[Requirement]
Everything from the first line of the records to the line containing "The run was", inclusive, is to be extracted exactly, and nothing more.

[Listed records]
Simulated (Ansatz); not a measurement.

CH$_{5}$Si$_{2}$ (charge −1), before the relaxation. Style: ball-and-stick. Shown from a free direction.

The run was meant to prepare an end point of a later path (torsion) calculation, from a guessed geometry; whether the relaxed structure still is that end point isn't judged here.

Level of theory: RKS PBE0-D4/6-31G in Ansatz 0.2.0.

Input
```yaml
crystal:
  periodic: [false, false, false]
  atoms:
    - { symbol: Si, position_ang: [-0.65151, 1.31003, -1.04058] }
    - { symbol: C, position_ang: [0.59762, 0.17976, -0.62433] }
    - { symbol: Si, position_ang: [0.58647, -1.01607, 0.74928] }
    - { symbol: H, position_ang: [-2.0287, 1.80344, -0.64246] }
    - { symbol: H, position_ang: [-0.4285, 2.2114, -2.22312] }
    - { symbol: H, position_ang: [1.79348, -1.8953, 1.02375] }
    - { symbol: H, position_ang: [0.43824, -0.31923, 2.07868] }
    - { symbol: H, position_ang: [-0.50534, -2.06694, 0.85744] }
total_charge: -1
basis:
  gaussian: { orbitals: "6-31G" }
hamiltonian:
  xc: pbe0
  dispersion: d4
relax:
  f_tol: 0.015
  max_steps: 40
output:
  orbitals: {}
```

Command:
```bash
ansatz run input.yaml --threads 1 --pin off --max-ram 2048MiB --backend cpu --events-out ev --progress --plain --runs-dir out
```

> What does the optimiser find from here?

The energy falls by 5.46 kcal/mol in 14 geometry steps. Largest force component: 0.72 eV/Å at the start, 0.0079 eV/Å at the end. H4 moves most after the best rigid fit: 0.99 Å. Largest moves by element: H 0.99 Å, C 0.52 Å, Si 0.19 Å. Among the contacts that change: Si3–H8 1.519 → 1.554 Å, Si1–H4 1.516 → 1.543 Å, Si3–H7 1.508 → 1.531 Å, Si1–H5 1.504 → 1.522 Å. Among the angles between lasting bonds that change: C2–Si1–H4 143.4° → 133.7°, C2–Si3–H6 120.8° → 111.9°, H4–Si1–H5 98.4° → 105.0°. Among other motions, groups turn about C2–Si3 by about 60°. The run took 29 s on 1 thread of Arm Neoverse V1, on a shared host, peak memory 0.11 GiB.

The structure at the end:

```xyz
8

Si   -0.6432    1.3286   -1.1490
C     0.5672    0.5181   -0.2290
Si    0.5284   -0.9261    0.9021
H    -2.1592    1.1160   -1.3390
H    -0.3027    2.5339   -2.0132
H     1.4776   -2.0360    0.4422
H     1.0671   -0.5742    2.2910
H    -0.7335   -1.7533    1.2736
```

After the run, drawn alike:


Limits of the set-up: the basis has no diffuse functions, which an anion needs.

[Exercise result]
Simulated (Ansatz); not a measurement.

CH$_{5}$Si$_{2}$ (charge −1), before the relaxation. Style: ball-and-stick. Shown from a free direction.

The run was meant to prepare an end point of a later path (torsion) calculation, from a guessed geometry; whether the relaxed structure still is that end point isn't judged here.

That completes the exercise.